EXERCISE =>
Look through the material below and copy exactly the lines from the line with "Conventional cell: a" to the line with "Structure from Materials", those two lines included.

EXTRACTED DATA =>
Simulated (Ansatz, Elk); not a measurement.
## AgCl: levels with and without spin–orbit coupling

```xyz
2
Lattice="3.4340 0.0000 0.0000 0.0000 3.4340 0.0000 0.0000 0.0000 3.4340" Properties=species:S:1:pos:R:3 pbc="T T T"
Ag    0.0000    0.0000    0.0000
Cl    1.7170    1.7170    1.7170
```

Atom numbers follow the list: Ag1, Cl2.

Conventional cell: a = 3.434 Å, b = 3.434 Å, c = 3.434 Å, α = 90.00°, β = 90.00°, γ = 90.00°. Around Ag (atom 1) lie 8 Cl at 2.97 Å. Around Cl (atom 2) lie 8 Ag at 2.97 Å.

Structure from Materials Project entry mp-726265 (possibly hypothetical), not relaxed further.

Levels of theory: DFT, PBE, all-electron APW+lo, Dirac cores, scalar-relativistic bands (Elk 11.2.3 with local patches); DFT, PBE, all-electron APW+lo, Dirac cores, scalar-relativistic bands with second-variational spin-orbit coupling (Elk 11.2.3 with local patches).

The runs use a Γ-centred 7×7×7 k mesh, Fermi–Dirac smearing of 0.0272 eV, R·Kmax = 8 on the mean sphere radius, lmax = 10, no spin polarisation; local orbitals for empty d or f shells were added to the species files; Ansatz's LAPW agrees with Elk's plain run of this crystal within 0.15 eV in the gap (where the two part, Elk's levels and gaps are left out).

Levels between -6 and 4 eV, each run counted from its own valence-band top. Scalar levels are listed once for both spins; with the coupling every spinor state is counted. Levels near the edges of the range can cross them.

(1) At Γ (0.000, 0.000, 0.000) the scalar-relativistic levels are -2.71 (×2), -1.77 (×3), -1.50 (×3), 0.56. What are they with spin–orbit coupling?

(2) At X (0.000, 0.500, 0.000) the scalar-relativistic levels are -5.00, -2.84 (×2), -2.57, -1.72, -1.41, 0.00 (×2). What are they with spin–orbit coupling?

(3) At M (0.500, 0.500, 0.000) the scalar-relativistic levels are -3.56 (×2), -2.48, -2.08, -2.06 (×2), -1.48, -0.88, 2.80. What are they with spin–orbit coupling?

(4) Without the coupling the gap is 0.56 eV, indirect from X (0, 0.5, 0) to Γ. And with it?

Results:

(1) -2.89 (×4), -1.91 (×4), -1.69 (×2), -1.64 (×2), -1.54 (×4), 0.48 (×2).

PROBLEM SOLUTION =>
Conventional cell: a = 3.434 Å, b = 3.434 Å, c = 3.434 Å, α = 90.00°, β = 90.00°, γ = 90.00°. Around Ag (atom 1) lie 8 Cl at 2.97 Å. Around Cl (atom 2) lie 8 Ag at 2.97 Å.

Structure from Materials Project entry mp-726265 (possibly hypothetical), not relaxed further.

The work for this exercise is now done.